● Required action
Each entry must be restated exactly as it appears.

● Material supplied
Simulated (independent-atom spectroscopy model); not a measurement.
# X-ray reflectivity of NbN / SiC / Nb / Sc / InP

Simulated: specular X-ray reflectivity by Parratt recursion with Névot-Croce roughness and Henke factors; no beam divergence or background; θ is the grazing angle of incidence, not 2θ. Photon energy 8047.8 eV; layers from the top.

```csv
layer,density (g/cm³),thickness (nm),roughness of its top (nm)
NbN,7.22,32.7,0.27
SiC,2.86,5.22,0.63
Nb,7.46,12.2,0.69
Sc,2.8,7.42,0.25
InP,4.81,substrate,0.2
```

● Answer space
Simulated (independent-atom spectroscopy model); not a measurement.
# X-ray reflectivity of NbN / SiC / Nb / Sc / InP

Simulated: specular X-ray reflectivity by Parratt recursion with Névot-Croce roughness and Henke factors; no beam divergence or background; θ is the grazing angle of incidence, not 2θ. Photon energy 8047.8 eV; layers from the top.

```csv
layer,density (g/cm³),thickness (nm),roughness of its top (nm)
NbN,7.22,32.7,0.27
SiC,2.86,5.22,0.63
Nb,7.46,12.2,0.69
Sc,2.8,7.42,0.25
InP,4.81,substrate,0.2
```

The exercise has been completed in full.